Listed records:
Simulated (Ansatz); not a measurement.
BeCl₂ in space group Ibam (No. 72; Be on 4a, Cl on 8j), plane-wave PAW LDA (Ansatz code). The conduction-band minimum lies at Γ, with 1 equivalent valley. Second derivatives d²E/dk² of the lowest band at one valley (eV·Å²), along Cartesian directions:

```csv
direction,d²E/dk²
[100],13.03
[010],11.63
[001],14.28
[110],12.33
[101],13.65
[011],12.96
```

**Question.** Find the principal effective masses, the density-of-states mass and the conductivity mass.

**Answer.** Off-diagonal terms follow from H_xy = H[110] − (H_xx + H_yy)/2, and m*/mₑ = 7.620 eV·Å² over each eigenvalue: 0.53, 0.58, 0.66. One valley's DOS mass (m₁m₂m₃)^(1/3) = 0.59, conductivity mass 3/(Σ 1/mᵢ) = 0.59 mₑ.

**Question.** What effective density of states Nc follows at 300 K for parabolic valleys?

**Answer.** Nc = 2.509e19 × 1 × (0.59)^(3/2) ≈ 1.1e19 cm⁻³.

Brief:
Repeat the material exactly. Every line should match.

Task result:
Simulated (Ansatz); not a measurement.
BeCl₂ in space group Ibam (No. 72; Be on 4a, Cl on 8j), plane-wave PAW LDA (Ansatz code). The conduction-band minimum lies at Γ, with 1 equivalent valley. Second derivatives d²E/dk² of the lowest band at one valley (eV·Å²), along Cartesian directions:

```csv
direction,d²E/dk²
[100],13.03
[010],11.63
[001],14.28
[110],12.33
[101],13.65
[011],12.96
```

**Question.** Find the principal effective masses, the density-of-states mass and the conductivity mass.

**Answer.** Off-diagonal terms follow from H_xy = H[110] − (H_xx + H_yy)/2, and m*/mₑ = 7.620 eV·Å² over each eigenvalue: 0.53, 0.58, 0.66. One valley's DOS mass (m₁m₂m₃)^(1/3) = 0.59, conductivity mass 3/(Σ 1/mᵢ) = 0.59 mₑ.

**Question.** What effective density of states Nc follows at 300 K for parabolic valleys?

**Answer.** Nc = 2.509e19 × 1 × (0.59)^(3/2) ≈ 1.1e19 cm⁻³.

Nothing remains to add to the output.